# Work item:
Once you find the line with "40 1.4 0.08 |" in the data that follows, repeat it and every line after it exactly, through the line with "yes | 40 4 16 |".

# Extracted material:
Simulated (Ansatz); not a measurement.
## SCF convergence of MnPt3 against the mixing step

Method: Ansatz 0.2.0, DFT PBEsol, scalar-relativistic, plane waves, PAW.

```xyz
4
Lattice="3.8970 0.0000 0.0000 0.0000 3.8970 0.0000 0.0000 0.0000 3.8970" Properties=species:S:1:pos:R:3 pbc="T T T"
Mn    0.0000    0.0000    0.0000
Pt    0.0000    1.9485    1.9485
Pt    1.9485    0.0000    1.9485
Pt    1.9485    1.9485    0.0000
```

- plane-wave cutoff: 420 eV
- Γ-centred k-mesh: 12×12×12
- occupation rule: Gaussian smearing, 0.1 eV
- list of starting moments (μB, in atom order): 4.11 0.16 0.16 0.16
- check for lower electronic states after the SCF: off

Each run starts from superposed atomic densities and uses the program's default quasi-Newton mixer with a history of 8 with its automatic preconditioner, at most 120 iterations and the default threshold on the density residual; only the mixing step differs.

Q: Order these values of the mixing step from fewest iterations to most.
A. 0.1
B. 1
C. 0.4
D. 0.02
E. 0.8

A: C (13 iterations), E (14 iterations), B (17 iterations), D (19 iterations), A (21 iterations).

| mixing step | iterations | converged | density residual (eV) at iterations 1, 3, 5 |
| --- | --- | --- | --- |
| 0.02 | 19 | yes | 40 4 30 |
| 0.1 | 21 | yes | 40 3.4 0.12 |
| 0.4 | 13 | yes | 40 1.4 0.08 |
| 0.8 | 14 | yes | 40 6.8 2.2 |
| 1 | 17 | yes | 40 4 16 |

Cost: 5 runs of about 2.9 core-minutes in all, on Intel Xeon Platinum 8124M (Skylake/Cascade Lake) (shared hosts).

# Response box:
| 0.4 | 13 | yes | 40 1.4 0.08 |
| 0.8 | 14 | yes | 40 6.8 2.2 |
| 1 | 17 | yes | 40 4 16 |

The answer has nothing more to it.